• _Data provided_:
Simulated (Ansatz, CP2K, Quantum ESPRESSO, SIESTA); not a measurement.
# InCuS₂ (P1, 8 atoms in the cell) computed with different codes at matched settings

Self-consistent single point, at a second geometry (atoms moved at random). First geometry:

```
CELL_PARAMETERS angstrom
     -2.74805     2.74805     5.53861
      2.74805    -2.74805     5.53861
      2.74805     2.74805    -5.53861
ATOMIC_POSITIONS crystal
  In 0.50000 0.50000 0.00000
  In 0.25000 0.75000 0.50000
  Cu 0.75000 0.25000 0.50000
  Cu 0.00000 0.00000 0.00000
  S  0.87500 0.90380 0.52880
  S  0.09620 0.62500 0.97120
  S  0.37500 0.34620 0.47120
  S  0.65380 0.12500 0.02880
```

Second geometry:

• _Brief_: Without skipping a line, print the listing once more exactly.

• _Written response_:
Simulated (Ansatz, CP2K, Quantum ESPRESSO, SIESTA); not a measurement.
# InCuS₂ (P1, 8 atoms in the cell) computed with different codes at matched settings

Self-consistent single point, at a second geometry (atoms moved at random). First geometry:

```
CELL_PARAMETERS angstrom
     -2.74805     2.74805     5.53861
      2.74805    -2.74805     5.53861
      2.74805     2.74805    -5.53861
ATOMIC_POSITIONS crystal
  In 0.50000 0.50000 0.00000
  In 0.25000 0.75000 0.50000
  Cu 0.75000 0.25000 0.50000
  Cu 0.00000 0.00000 0.00000
  S  0.87500 0.90380 0.52880
  S  0.09620 0.62500 0.97120
  S  0.37500 0.34620 0.47120
  S  0.65380 0.12500 0.02880
```

Second geometry:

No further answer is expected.